WORK ITEM: Repeat each record word for word.

------

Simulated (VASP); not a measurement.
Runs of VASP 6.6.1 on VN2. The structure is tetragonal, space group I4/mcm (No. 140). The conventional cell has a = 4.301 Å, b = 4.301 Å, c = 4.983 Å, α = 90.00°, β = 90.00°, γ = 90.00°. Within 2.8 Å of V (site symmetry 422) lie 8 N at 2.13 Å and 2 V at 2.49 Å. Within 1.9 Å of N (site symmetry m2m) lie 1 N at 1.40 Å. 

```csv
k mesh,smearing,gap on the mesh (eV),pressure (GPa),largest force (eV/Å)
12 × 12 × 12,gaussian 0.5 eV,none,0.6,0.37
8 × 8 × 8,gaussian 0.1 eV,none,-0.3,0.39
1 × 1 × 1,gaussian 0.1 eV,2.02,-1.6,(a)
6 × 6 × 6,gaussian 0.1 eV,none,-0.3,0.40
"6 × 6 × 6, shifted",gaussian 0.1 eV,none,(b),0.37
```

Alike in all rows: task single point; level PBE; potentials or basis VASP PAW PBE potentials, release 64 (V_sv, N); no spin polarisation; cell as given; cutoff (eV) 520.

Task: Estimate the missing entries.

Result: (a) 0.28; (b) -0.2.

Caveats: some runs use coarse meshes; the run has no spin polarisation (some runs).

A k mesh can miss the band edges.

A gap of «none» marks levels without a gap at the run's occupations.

------

PROBLEM SOLUTION:
Simulated (VASP); not a measurement.
Runs of VASP 6.6.1 on VN2. The structure is tetragonal, space group I4/mcm (No. 140). The conventional cell has a = 4.301 Å, b = 4.301 Å, c = 4.983 Å, α = 90.00°, β = 90.00°, γ = 90.00°. Within 2.8 Å of V (site symmetry 422) lie 8 N at 2.13 Å and 2 V at 2.49 Å. Within 1.9 Å of N (site symmetry m2m) lie 1 N at 1.40 Å. 

```csv
k mesh,smearing,gap on the mesh (eV),pressure (GPa),largest force (eV/Å)
12 × 12 × 12,gaussian 0.5 eV,none,0.6,0.37
8 × 8 × 8,gaussian 0.1 eV,none,-0.3,0.39
1 × 1 × 1,gaussian 0.1 eV,2.02,-1.6,(a)
6 × 6 × 6,gaussian 0.1 eV,none,-0.3,0.40
"6 × 6 × 6, shifted",gaussian 0.1 eV,none,(b),0.37
```

Alike in all rows: task single point; level PBE; potentials or basis VASP PAW PBE potentials, release 64 (V_sv, N); no spin polarisation; cell as given; cutoff (eV) 520.

Task: Estimate the missing entries.

Result: (a) 0.28; (b) -0.2.

Caveats: some runs use coarse meshes; the run has no spin polarisation (some runs).

A k mesh can miss the band edges.

A gap of «none» marks levels without a gap at the run's occupations.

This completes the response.